■ **Provided records**

——

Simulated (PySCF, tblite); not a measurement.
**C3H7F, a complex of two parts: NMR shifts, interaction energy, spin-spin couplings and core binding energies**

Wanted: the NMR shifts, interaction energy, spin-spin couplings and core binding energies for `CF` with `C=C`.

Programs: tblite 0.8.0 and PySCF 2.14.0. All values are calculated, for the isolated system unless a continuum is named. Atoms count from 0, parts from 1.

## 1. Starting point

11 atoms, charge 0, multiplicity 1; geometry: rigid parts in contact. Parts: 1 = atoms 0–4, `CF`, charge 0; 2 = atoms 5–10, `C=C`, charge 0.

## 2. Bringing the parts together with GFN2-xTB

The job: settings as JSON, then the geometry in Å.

——

■ **Work instruction**
The response should be an exact copy of every line above.

■ **Your solution**
Simulated (PySCF, tblite); not a measurement.
**C3H7F, a complex of two parts: NMR shifts, interaction energy, spin-spin couplings and core binding energies**

Wanted: the NMR shifts, interaction energy, spin-spin couplings and core binding energies for `CF` with `C=C`.

Programs: tblite 0.8.0 and PySCF 2.14.0. All values are calculated, for the isolated system unless a continuum is named. Atoms count from 0, parts from 1.

## 1. Starting point

11 atoms, charge 0, multiplicity 1; geometry: rigid parts in contact. Parts: 1 = atoms 0–4, `CF`, charge 0; 2 = atoms 5–10, `C=C`, charge 0.

## 2. Bringing the parts together with GFN2-xTB

The job: settings as JSON, then the geometry in Å.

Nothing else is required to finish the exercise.